> [Data to examine]
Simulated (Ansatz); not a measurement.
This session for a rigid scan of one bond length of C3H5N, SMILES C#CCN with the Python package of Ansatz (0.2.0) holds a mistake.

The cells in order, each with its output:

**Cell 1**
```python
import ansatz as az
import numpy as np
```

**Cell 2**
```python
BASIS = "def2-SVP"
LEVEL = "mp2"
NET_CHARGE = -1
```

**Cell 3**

> [Assigned task] Each entry is to be written out exactly as it was given.

> [Written response]
Simulated (Ansatz); not a measurement.
This session for a rigid scan of one bond length of C3H5N, SMILES C#CCN with the Python package of Ansatz (0.2.0) holds a mistake.

The cells in order, each with its output:

**Cell 1**
```python
import ansatz as az
import numpy as np
```

**Cell 2**
```python
BASIS = "def2-SVP"
LEVEL = "mp2"
NET_CHARGE = -1
```

**Cell 3**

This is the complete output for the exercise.